== Segment start ==
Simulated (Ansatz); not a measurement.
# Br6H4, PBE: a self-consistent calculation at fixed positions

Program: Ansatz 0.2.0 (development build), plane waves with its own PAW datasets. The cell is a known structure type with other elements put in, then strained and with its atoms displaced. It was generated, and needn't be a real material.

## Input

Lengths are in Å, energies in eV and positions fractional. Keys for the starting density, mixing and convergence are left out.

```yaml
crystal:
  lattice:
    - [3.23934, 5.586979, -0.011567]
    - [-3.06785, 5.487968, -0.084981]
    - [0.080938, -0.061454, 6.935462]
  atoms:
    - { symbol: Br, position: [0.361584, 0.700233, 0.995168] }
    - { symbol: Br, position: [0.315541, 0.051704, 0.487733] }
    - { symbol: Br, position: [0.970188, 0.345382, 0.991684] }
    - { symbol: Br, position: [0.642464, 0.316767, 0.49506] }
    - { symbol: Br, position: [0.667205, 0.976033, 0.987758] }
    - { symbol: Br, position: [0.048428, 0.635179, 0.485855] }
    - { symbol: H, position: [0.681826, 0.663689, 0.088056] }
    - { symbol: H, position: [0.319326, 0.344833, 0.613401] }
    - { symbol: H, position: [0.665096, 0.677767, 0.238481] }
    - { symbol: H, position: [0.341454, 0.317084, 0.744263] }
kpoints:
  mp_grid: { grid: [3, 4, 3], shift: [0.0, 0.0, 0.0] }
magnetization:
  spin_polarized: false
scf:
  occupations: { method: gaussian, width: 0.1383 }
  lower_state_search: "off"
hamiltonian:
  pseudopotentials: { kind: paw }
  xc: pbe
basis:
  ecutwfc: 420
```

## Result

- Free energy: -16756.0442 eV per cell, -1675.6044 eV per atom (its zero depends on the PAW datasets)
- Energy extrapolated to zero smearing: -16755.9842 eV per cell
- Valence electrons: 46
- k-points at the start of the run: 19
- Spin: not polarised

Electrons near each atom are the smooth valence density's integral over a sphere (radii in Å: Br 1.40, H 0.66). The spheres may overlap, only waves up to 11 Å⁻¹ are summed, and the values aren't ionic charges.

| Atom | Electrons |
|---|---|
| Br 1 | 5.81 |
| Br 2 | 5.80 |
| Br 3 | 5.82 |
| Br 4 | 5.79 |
== Segment end ==

(Action item): Wherever the line holding "- Valence electrons: 46" falls in the entries above, copy exactly from it through the line holding "Br 3 | 5.82 |", inclusive, and add nothing.

(Exercise output):
- Valence electrons: 46
- k-points at the start of the run: 19
- Spin: not polarised

Electrons near each atom are the smooth valence density's integral over a sphere (radii in Å: Br 1.40, H 0.66). The spheres may overlap, only waves up to 11 Å⁻¹ are summed, and the values aren't ionic charges.

| Atom | Electrons |
|---|---|
| Br 1 | 5.81 |
| Br 2 | 5.80 |
| Br 3 | 5.82 |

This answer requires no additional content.